Starting with the first line below, reproduce each line exactly until you have included the one bearing "Most raw output is cut from this account.".

- Opening Delimiter -
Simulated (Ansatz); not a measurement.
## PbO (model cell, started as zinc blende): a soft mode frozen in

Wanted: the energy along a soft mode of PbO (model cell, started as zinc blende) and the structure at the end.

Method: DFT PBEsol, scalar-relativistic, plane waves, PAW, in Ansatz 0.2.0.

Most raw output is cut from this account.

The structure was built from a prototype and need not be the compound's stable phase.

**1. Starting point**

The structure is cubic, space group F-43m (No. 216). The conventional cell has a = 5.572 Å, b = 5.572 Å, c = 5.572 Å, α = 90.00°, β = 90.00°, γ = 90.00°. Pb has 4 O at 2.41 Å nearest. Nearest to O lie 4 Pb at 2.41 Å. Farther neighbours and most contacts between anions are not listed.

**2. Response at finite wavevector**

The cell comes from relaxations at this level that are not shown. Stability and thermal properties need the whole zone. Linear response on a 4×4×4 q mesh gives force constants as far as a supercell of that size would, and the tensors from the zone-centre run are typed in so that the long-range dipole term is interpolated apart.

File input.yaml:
- Closing Delimiter -

WRITTEN SOLUTION:
Simulated (Ansatz); not a measurement.
## PbO (model cell, started as zinc blende): a soft mode frozen in

Wanted: the energy along a soft mode of PbO (model cell, started as zinc blende) and the structure at the end.

Method: DFT PBEsol, scalar-relativistic, plane waves, PAW, in Ansatz 0.2.0.

Most raw output is cut from this account.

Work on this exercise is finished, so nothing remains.